Reproduce the lines of the listing exactly, beginning at the top, until the line with "Static lattice: no" has been reproduced too.

==================================================

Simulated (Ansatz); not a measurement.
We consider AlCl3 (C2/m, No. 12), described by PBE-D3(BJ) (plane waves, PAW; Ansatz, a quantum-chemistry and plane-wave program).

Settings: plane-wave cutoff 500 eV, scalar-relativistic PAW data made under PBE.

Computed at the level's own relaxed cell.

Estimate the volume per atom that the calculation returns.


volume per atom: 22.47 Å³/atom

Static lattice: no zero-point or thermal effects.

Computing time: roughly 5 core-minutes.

==================================================

- _Answer section_:
Simulated (Ansatz); not a measurement.
We consider AlCl3 (C2/m, No. 12), described by PBE-D3(BJ) (plane waves, PAW; Ansatz, a quantum-chemistry and plane-wave program).

Settings: plane-wave cutoff 500 eV, scalar-relativistic PAW data made under PBE.

Computed at the level's own relaxed cell.

Estimate the volume per atom that the calculation returns.


volume per atom: 22.47 Å³/atom

Static lattice: no zero-point or thermal effects.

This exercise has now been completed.